:: SUPPLIED INFORMATION ::
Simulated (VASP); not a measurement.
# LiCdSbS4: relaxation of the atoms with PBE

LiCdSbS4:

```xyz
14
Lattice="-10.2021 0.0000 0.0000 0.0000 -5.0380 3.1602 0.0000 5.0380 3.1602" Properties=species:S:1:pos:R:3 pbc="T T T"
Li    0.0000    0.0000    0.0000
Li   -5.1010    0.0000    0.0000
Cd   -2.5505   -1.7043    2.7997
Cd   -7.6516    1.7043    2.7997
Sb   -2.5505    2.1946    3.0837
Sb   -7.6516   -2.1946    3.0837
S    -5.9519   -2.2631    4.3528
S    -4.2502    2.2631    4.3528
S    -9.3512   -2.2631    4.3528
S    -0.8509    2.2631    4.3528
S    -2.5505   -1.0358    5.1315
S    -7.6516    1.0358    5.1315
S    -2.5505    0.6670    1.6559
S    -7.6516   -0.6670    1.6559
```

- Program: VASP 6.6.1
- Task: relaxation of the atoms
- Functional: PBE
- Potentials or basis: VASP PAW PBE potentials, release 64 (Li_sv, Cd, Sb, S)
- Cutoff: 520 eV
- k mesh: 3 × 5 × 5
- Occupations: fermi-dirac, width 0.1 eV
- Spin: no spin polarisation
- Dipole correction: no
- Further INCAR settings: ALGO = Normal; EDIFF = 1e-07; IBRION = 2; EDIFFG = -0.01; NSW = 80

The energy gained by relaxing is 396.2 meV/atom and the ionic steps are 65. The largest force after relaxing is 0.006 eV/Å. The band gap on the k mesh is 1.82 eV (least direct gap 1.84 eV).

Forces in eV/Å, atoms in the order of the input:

:: REQUIRED ACTION ::
Out of the material above, output word for word the line with "- Further INCAR", the line with "The energy gained", and all lines between them, with nothing else.

:: ANSWER SECTION ::
- Further INCAR settings: ALGO = Normal; EDIFF = 1e-07; IBRION = 2; EDIFFG = -0.01; NSW = 80

The energy gained by relaxing is 396.2 meV/atom and the ionic steps are 65. The largest force after relaxing is 0.006 eV/Å. The band gap on the k mesh is 1.82 eV (least direct gap 1.84 eV).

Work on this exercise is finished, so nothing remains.